[Data listing — start]

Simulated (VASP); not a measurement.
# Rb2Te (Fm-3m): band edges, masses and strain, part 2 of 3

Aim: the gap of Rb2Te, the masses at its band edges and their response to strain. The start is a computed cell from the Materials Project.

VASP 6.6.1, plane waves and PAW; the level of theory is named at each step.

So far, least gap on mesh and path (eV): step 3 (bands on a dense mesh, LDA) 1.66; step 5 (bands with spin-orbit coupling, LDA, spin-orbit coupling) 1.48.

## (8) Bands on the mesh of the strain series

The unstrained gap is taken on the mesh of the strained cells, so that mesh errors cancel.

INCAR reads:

[Data listing — finish]

### [Work task]
Exactly as they appear above, return all of the records.

### [Exercise answer]
Simulated (VASP); not a measurement.
# Rb2Te (Fm-3m): band edges, masses and strain, part 2 of 3

Aim: the gap of Rb2Te, the masses at its band edges and their response to strain. The start is a computed cell from the Materials Project.

VASP 6.6.1, plane waves and PAW; the level of theory is named at each step.

So far, least gap on mesh and path (eV): step 3 (bands on a dense mesh, LDA) 1.66; step 5 (bands with spin-orbit coupling, LDA, spin-orbit coupling) 1.48.

## (8) Bands on the mesh of the strain series

The unstrained gap is taken on the mesh of the strained cells, so that mesh errors cancel.

INCAR reads:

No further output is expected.